◆ Work item ◆
From the top of the entries below through the line containing "19.06 | +1.705 |", return every line exactly as written, please, and stop there.

_____

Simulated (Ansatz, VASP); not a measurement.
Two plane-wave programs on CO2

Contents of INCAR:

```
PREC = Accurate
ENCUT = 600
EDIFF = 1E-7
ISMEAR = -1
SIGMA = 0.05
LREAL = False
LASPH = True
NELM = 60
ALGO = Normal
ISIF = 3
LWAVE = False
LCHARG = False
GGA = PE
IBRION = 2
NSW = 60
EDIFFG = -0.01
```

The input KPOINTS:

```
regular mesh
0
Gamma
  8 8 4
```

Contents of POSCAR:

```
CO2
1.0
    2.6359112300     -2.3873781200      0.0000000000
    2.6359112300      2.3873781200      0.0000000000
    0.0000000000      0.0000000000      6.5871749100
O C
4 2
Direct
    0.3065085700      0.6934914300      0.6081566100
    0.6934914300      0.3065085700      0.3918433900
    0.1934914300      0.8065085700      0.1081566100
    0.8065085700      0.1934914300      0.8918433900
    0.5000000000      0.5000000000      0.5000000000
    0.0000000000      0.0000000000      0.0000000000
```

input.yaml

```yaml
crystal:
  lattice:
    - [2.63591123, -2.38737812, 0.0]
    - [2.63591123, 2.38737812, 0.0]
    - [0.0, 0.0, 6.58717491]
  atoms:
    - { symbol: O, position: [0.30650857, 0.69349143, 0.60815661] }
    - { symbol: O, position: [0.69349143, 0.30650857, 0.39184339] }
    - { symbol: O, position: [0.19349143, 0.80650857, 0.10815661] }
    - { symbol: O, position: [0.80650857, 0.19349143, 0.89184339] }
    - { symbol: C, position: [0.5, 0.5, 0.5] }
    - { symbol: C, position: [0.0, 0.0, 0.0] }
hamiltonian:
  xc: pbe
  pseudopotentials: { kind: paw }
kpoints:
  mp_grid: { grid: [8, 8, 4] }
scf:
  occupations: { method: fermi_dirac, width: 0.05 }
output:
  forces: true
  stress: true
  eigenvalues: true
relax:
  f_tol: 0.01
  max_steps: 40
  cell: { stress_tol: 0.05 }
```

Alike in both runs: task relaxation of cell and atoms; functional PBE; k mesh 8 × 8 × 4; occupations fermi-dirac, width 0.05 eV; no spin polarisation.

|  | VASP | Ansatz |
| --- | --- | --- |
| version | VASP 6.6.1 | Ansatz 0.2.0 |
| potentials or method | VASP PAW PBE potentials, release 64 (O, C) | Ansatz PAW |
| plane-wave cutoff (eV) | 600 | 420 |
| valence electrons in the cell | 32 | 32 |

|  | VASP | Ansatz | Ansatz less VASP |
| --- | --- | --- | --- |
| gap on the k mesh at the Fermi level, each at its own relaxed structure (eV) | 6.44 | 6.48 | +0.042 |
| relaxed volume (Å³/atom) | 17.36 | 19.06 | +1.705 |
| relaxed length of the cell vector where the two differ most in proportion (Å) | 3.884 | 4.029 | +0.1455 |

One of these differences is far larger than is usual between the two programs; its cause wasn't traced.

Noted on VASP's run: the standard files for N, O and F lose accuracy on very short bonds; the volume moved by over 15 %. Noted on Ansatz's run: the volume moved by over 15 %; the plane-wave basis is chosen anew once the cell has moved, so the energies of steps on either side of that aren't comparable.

_____

◆ Your solution ◆
Simulated (Ansatz, VASP); not a measurement.
Two plane-wave programs on CO2

Contents of INCAR:

```
PREC = Accurate
ENCUT = 600
EDIFF = 1E-7
ISMEAR = -1
SIGMA = 0.05
LREAL = False
LASPH = True
NELM = 60
ALGO = Normal
ISIF = 3
LWAVE = False
LCHARG = False
GGA = PE
IBRION = 2
NSW = 60
EDIFFG = -0.01
```

The input KPOINTS:

```
regular mesh
0
Gamma
  8 8 4
```

Contents of POSCAR:

```
CO2
1.0
    2.6359112300     -2.3873781200      0.0000000000
    2.6359112300      2.3873781200      0.0000000000
    0.0000000000      0.0000000000      6.5871749100
O C
4 2
Direct
    0.3065085700      0.6934914300      0.6081566100
    0.6934914300      0.3065085700      0.3918433900
    0.1934914300      0.8065085700      0.1081566100
    0.8065085700      0.1934914300      0.8918433900
    0.5000000000      0.5000000000      0.5000000000
    0.0000000000      0.0000000000      0.0000000000
```

input.yaml

```yaml
crystal:
  lattice:
    - [2.63591123, -2.38737812, 0.0]
    - [2.63591123, 2.38737812, 0.0]
    - [0.0, 0.0, 6.58717491]
  atoms:
    - { symbol: O, position: [0.30650857, 0.69349143, 0.60815661] }
    - { symbol: O, position: [0.69349143, 0.30650857, 0.39184339] }
    - { symbol: O, position: [0.19349143, 0.80650857, 0.10815661] }
    - { symbol: O, position: [0.80650857, 0.19349143, 0.89184339] }
    - { symbol: C, position: [0.5, 0.5, 0.5] }
    - { symbol: C, position: [0.0, 0.0, 0.0] }
hamiltonian:
  xc: pbe
  pseudopotentials: { kind: paw }
kpoints:
  mp_grid: { grid: [8, 8, 4] }
scf:
  occupations: { method: fermi_dirac, width: 0.05 }
output:
  forces: true
  stress: true
  eigenvalues: true
relax:
  f_tol: 0.01
  max_steps: 40
  cell: { stress_tol: 0.05 }
```

Alike in both runs: task relaxation of cell and atoms; functional PBE; k mesh 8 × 8 × 4; occupations fermi-dirac, width 0.05 eV; no spin polarisation.

|  | VASP | Ansatz |
| --- | --- | --- |
| version | VASP 6.6.1 | Ansatz 0.2.0 |
| potentials or method | VASP PAW PBE potentials, release 64 (O, C) | Ansatz PAW |
| plane-wave cutoff (eV) | 600 | 420 |
| valence electrons in the cell | 32 | 32 |

|  | VASP | Ansatz | Ansatz less VASP |
| --- | --- | --- | --- |
| gap on the k mesh at the Fermi level, each at its own relaxed structure (eV) | 6.44 | 6.48 | +0.042 |
| relaxed volume (Å³/atom) | 17.36 | 19.06 | +1.705 |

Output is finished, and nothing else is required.